Requirement: Line by line, copy the material below exactly.

Available data:
- - - - -
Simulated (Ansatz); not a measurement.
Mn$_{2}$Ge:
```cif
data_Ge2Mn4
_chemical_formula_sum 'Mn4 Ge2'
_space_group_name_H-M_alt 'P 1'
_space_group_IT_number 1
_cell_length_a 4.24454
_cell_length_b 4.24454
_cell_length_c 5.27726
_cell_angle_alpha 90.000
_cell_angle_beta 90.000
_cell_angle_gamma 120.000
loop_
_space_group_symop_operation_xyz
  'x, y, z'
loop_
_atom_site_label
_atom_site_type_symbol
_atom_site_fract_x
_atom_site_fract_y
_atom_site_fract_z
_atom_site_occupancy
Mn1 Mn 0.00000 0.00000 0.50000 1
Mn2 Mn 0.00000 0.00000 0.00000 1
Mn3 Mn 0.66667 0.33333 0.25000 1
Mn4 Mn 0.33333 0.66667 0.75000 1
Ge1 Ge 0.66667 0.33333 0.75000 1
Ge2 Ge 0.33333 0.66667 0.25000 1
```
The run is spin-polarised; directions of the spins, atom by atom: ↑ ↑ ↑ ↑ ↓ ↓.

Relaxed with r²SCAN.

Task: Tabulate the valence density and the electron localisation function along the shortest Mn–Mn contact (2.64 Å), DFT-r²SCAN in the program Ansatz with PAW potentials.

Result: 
- - - - -

Response:
Simulated (Ansatz); not a measurement.
Mn$_{2}$Ge:
```cif
data_Ge2Mn4
_chemical_formula_sum 'Mn4 Ge2'
_space_group_name_H-M_alt 'P 1'
_space_group_IT_number 1
_cell_length_a 4.24454
_cell_length_b 4.24454
_cell_length_c 5.27726
_cell_angle_alpha 90.000
_cell_angle_beta 90.000
_cell_angle_gamma 120.000
loop_
_space_group_symop_operation_xyz
  'x, y, z'
loop_
_atom_site_label
_atom_site_type_symbol
_atom_site_fract_x
_atom_site_fract_y
_atom_site_fract_z
_atom_site_occupancy
Mn1 Mn 0.00000 0.00000 0.50000 1
Mn2 Mn 0.00000 0.00000 0.00000 1
Mn3 Mn 0.66667 0.33333 0.25000 1
Mn4 Mn 0.33333 0.66667 0.75000 1
Ge1 Ge 0.66667 0.33333 0.75000 1
Ge2 Ge 0.33333 0.66667 0.25000 1
```
The run is spin-polarised; directions of the spins, atom by atom: ↑ ↑ ↑ ↑ ↓ ↓.

Relaxed with r²SCAN.

Task: Tabulate the valence density and the electron localisation function along the shortest Mn–Mn contact (2.64 Å), DFT-r²SCAN in the program Ansatz with PAW potentials.

Result: 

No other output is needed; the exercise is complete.